• Brief:
Nothing but the lines from the start of the records below through the line that has "Change from the" should appear, each exactly as given.

╔══

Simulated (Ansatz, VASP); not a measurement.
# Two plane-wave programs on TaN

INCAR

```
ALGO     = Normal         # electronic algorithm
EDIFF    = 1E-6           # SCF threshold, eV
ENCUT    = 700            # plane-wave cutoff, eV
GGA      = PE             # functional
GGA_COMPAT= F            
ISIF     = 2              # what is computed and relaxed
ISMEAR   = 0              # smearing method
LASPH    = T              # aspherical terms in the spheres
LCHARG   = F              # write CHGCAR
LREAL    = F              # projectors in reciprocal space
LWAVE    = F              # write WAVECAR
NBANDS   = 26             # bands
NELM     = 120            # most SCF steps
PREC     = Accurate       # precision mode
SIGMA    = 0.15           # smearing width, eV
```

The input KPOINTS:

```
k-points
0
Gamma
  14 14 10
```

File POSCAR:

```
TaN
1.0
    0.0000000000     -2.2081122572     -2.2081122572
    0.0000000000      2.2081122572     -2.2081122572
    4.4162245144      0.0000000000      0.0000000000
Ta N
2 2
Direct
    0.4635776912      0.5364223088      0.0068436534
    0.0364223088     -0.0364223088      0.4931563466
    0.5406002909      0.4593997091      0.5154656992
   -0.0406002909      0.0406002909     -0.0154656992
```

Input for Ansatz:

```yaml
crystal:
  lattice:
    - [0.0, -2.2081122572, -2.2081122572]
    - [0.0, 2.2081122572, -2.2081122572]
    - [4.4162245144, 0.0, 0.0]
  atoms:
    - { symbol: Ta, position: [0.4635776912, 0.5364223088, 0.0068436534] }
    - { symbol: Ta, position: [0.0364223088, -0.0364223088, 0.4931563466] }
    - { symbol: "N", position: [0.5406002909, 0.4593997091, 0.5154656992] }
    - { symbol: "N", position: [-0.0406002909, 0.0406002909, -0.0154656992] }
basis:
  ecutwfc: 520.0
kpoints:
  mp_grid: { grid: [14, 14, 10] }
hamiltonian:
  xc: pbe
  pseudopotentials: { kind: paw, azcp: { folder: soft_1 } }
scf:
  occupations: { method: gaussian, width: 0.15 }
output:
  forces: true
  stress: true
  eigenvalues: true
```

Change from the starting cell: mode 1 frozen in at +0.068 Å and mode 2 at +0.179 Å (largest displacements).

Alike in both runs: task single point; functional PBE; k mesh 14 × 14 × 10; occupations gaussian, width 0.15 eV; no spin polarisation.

╚══

• Task response:
Simulated (Ansatz, VASP); not a measurement.
# Two plane-wave programs on TaN

INCAR

```
ALGO     = Normal         # electronic algorithm
EDIFF    = 1E-6           # SCF threshold, eV
ENCUT    = 700            # plane-wave cutoff, eV
GGA      = PE             # functional
GGA_COMPAT= F            
ISIF     = 2              # what is computed and relaxed
ISMEAR   = 0              # smearing method
LASPH    = T              # aspherical terms in the spheres
LCHARG   = F              # write CHGCAR
LREAL    = F              # projectors in reciprocal space
LWAVE    = F              # write WAVECAR
NBANDS   = 26             # bands
NELM     = 120            # most SCF steps
PREC     = Accurate       # precision mode
SIGMA    = 0.15           # smearing width, eV
```

The input KPOINTS:

```
k-points
0
Gamma
  14 14 10
```

File POSCAR:

```
TaN
1.0
    0.0000000000     -2.2081122572     -2.2081122572
    0.0000000000      2.2081122572     -2.2081122572
    4.4162245144      0.0000000000      0.0000000000
Ta N
2 2
Direct
    0.4635776912      0.5364223088      0.0068436534
    0.0364223088     -0.0364223088      0.4931563466
    0.5406002909      0.4593997091      0.5154656992
   -0.0406002909      0.0406002909     -0.0154656992
```

Input for Ansatz:

```yaml
crystal:
  lattice:
    - [0.0, -2.2081122572, -2.2081122572]
    - [0.0, 2.2081122572, -2.2081122572]
    - [4.4162245144, 0.0, 0.0]
  atoms:
    - { symbol: Ta, position: [0.4635776912, 0.5364223088, 0.0068436534] }
    - { symbol: Ta, position: [0.0364223088, -0.0364223088, 0.4931563466] }
    - { symbol: "N", position: [0.5406002909, 0.4593997091, 0.5154656992] }
    - { symbol: "N", position: [-0.0406002909, 0.0406002909, -0.0154656992] }
basis:
  ecutwfc: 520.0
kpoints:
  mp_grid: { grid: [14, 14, 10] }
hamiltonian:
  xc: pbe
  pseudopotentials: { kind: paw, azcp: { folder: soft_1 } }
scf:
  occupations: { method: gaussian, width: 0.15 }
output:
  forces: true
  stress: true
  eigenvalues: true
```

Change from the starting cell: mode 1 frozen in at +0.068 Å and mode 2 at +0.179 Å (largest displacements).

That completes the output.